**Extracted information:**

# # # #

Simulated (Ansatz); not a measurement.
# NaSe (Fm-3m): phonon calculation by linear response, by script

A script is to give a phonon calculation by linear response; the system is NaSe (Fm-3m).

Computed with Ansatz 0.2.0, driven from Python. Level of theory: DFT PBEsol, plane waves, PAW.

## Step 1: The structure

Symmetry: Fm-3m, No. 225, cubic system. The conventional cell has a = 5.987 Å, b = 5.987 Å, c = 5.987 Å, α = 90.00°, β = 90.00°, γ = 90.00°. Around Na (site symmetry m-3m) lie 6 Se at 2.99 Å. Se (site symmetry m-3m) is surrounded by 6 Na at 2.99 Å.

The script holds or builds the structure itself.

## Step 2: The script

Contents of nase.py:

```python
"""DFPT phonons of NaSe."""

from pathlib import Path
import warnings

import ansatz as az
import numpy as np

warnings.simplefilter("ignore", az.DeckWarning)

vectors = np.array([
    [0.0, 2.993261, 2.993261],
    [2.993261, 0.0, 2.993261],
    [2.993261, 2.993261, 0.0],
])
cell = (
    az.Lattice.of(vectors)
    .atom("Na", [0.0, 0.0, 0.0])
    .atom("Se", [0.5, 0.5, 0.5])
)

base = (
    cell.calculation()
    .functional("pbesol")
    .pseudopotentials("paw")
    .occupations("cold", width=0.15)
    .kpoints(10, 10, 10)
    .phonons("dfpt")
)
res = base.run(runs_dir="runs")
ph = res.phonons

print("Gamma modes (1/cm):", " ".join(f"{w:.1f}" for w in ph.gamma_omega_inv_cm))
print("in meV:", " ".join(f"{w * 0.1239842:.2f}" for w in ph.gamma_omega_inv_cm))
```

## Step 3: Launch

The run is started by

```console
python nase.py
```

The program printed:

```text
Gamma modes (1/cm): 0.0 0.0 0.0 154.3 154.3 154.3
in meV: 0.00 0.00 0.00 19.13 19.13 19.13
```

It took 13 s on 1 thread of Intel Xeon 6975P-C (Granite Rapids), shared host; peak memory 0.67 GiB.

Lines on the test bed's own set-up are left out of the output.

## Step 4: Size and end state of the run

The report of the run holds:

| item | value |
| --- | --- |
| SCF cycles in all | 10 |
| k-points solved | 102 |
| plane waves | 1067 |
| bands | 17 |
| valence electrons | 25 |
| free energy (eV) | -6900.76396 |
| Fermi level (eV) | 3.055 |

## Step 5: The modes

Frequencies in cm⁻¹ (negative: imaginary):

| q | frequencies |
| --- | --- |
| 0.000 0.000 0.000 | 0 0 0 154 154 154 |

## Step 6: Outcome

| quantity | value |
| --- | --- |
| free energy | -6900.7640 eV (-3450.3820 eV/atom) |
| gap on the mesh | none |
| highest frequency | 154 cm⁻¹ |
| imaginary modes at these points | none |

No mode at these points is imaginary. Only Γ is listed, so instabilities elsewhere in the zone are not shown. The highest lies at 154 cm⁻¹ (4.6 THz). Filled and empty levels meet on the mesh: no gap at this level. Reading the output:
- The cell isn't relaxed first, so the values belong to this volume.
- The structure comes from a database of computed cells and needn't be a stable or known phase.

# # # #

**Work item:** Here the job is to transcribe the lines from the first line of the data through the line containing "Symmetry: Fm-3m, No.", inclusive, exactly and with nothing else.

**Answer box:**
Simulated (Ansatz); not a measurement.
# NaSe (Fm-3m): phonon calculation by linear response, by script

A script is to give a phonon calculation by linear response; the system is NaSe (Fm-3m).

Computed with Ansatz 0.2.0, driven from Python. Level of theory: DFT PBEsol, plane waves, PAW.

## Step 1: The structure

Symmetry: Fm-3m, No. 225, cubic system. The conventional cell has a = 5.987 Å, b = 5.987 Å, c = 5.987 Å, α = 90.00°, β = 90.00°, γ = 90.00°. Around Na (site symmetry m-3m) lie 6 Se at 2.99 Å. Se (site symmetry m-3m) is surrounded by 6 Na at 2.99 Å.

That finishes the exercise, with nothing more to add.